■ **Task item**: Output each record below exactly, and include all of them.

■ **Data excerpts**:
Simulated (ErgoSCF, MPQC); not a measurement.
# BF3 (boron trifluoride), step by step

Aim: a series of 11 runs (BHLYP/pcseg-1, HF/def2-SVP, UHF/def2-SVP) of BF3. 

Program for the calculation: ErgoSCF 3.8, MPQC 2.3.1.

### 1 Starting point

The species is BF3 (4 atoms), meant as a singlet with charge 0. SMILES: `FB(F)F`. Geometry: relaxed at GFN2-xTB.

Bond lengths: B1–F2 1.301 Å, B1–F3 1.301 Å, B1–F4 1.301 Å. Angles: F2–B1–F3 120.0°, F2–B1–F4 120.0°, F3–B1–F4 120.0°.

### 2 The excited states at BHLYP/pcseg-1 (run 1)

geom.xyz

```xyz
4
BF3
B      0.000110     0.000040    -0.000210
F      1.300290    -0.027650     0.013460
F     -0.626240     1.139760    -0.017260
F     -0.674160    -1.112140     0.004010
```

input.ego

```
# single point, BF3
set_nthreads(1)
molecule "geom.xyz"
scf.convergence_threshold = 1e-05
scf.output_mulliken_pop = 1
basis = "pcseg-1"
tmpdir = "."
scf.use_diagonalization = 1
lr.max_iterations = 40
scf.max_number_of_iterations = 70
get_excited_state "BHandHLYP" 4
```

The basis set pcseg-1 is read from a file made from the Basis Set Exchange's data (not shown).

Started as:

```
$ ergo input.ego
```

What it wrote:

■ **Task solution**:
Simulated (ErgoSCF, MPQC); not a measurement.
# BF3 (boron trifluoride), step by step

Aim: a series of 11 runs (BHLYP/pcseg-1, HF/def2-SVP, UHF/def2-SVP) of BF3. 

Program for the calculation: ErgoSCF 3.8, MPQC 2.3.1.

### 1 Starting point

The species is BF3 (4 atoms), meant as a singlet with charge 0. SMILES: `FB(F)F`. Geometry: relaxed at GFN2-xTB.

Bond lengths: B1–F2 1.301 Å, B1–F3 1.301 Å, B1–F4 1.301 Å. Angles: F2–B1–F3 120.0°, F2–B1–F4 120.0°, F3–B1–F4 120.0°.

### 2 The excited states at BHLYP/pcseg-1 (run 1)

geom.xyz

```xyz
4
BF3
B      0.000110     0.000040    -0.000210
F      1.300290    -0.027650     0.013460
F     -0.626240     1.139760    -0.017260
F     -0.674160    -1.112140     0.004010
```

input.ego

```
# single point, BF3
set_nthreads(1)
molecule "geom.xyz"
scf.convergence_threshold = 1e-05
scf.output_mulliken_pop = 1
basis = "pcseg-1"
tmpdir = "."
scf.use_diagonalization = 1
lr.max_iterations = 40
scf.max_number_of_iterations = 70
get_excited_state "BHandHLYP" 4
```

The basis set pcseg-1 is read from a file made from the Basis Set Exchange's data (not shown).

Started as:

```
$ ergo input.ego
```

What it wrote:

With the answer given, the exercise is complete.